>>>
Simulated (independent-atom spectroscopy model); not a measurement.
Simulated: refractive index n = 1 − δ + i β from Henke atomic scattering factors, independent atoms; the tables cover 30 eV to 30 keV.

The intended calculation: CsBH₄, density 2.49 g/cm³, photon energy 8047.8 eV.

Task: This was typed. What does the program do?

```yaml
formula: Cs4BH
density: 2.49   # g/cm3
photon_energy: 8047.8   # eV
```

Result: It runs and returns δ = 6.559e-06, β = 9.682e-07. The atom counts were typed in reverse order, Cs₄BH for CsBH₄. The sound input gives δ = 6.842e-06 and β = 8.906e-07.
<<<

Activity: Extract each entry in full, exactly as given.

Task solution:
Simulated (independent-atom spectroscopy model); not a measurement.
Simulated: refractive index n = 1 − δ + i β from Henke atomic scattering factors, independent atoms; the tables cover 30 eV to 30 keV.

The intended calculation: CsBH₄, density 2.49 g/cm³, photon energy 8047.8 eV.

Task: This was typed. What does the program do?

```yaml
formula: Cs4BH
density: 2.49   # g/cm3
photon_energy: 8047.8   # eV
```

Result: It runs and returns δ = 6.559e-06, β = 9.682e-07. The atom counts were typed in reverse order, Cs₄BH for CsBH₄. The sound input gives δ = 6.842e-06 and β = 8.906e-07.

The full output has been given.